▶ [Exercise]: Return each entry below without any alteration.

Segment Open

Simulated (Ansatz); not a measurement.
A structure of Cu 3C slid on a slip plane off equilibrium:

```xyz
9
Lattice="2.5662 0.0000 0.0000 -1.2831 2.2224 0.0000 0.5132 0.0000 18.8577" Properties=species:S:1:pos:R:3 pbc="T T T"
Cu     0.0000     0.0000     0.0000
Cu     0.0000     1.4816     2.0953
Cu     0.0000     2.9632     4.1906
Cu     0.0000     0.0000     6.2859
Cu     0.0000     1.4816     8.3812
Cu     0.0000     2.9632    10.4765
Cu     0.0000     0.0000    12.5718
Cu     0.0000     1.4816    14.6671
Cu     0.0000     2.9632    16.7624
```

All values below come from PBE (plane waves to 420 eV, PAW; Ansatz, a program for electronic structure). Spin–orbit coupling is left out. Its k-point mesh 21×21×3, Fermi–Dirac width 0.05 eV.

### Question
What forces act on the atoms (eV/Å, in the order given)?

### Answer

Segment Closed

▶ [Task answer]:
Simulated (Ansatz); not a measurement.
A structure of Cu 3C slid on a slip plane off equilibrium:

```xyz
9
Lattice="2.5662 0.0000 0.0000 -1.2831 2.2224 0.0000 0.5132 0.0000 18.8577" Properties=species:S:1:pos:R:3 pbc="T T T"
Cu     0.0000     0.0000     0.0000
Cu     0.0000     1.4816     2.0953
Cu     0.0000     2.9632     4.1906
Cu     0.0000     0.0000     6.2859
Cu     0.0000     1.4816     8.3812
Cu     0.0000     2.9632    10.4765
Cu     0.0000     0.0000    12.5718
Cu     0.0000     1.4816    14.6671
Cu     0.0000     2.9632    16.7624
```

All values below come from PBE (plane waves to 420 eV, PAW; Ansatz, a program for electronic structure). Spin–orbit coupling is left out. Its k-point mesh 21×21×3, Fermi–Dirac width 0.05 eV.

### Question
What forces act on the atoms (eV/Å, in the order given)?

### Answer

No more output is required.